- **The data**:
Start of Block
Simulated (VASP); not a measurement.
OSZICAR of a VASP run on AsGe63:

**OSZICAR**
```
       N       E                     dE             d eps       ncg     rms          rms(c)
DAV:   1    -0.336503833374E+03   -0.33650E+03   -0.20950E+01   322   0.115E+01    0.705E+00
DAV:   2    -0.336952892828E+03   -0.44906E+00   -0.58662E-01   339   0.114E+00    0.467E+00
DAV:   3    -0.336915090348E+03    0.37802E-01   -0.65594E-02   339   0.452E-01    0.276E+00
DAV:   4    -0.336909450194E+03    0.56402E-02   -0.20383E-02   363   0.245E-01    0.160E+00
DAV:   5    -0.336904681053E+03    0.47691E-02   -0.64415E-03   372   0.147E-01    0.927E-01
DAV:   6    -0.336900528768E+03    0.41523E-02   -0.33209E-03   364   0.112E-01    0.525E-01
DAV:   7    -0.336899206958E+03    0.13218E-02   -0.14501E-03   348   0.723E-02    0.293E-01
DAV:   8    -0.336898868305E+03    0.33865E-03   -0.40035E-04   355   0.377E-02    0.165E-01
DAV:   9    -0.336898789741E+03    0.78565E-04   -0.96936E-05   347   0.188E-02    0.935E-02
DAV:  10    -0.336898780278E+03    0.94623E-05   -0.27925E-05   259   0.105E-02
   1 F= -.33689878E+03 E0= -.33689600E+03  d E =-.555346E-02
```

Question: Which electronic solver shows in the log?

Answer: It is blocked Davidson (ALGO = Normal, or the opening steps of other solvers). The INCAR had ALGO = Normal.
End of Block

- **Required action**: Reprint the entire listing exactly.

- **Written response**:
Simulated (VASP); not a measurement.
OSZICAR of a VASP run on AsGe63:

**OSZICAR**
```
       N       E                     dE             d eps       ncg     rms          rms(c)
DAV:   1    -0.336503833374E+03   -0.33650E+03   -0.20950E+01   322   0.115E+01    0.705E+00
DAV:   2    -0.336952892828E+03   -0.44906E+00   -0.58662E-01   339   0.114E+00    0.467E+00
DAV:   3    -0.336915090348E+03    0.37802E-01   -0.65594E-02   339   0.452E-01    0.276E+00
DAV:   4    -0.336909450194E+03    0.56402E-02   -0.20383E-02   363   0.245E-01    0.160E+00
DAV:   5    -0.336904681053E+03    0.47691E-02   -0.64415E-03   372   0.147E-01    0.927E-01
DAV:   6    -0.336900528768E+03    0.41523E-02   -0.33209E-03   364   0.112E-01    0.525E-01
DAV:   7    -0.336899206958E+03    0.13218E-02   -0.14501E-03   348   0.723E-02    0.293E-01
DAV:   8    -0.336898868305E+03    0.33865E-03   -0.40035E-04   355   0.377E-02    0.165E-01
DAV:   9    -0.336898789741E+03    0.78565E-04   -0.96936E-05   347   0.188E-02    0.935E-02
DAV:  10    -0.336898780278E+03    0.94623E-05   -0.27925E-05   259   0.105E-02
   1 F= -.33689878E+03 E0= -.33689600E+03  d E =-.555346E-02
```

Question: Which electronic solver shows in the log?

Answer: It is blocked Davidson (ALGO = Normal, or the opening steps of other solvers). The INCAR had ALGO = Normal.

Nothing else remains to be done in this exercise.